## DATA UNDER STUDY
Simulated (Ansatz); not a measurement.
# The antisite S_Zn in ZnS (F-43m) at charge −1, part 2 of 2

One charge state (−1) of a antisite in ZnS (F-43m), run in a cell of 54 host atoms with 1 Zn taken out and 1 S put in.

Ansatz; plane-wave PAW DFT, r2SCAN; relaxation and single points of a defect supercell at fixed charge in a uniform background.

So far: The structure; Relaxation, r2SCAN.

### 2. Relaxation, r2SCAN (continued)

## WORK INSTRUCTION
Your reply should consist of all the records, restated exactly.

## TASK SOLUTION
Simulated (Ansatz); not a measurement.
# The antisite S_Zn in ZnS (F-43m) at charge −1, part 2 of 2

One charge state (−1) of a antisite in ZnS (F-43m), run in a cell of 54 host atoms with 1 Zn taken out and 1 S put in.

Ansatz; plane-wave PAW DFT, r2SCAN; relaxation and single points of a defect supercell at fixed charge in a uniform background.

So far: The structure; Relaxation, r2SCAN.

### 2. Relaxation, r2SCAN (continued)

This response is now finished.